# # #

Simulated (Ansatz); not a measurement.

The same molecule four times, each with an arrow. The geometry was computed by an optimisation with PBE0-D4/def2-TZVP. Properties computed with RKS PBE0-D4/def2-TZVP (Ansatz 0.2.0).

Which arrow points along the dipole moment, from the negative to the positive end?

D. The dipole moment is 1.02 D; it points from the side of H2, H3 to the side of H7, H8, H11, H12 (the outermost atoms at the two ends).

# # #

Work task: Output the listing in full. Leave every line unchanged.

Answer space:
Simulated (Ansatz); not a measurement.

The same molecule four times, each with an arrow. The geometry was computed by an optimisation with PBE0-D4/def2-TZVP. Properties computed with RKS PBE0-D4/def2-TZVP (Ansatz 0.2.0).

Which arrow points along the dipole moment, from the negative to the positive end?

D. The dipole moment is 1.02 D; it points from the side of H2, H3 to the side of H7, H8, H11, H12 (the outermost atoms at the two ends).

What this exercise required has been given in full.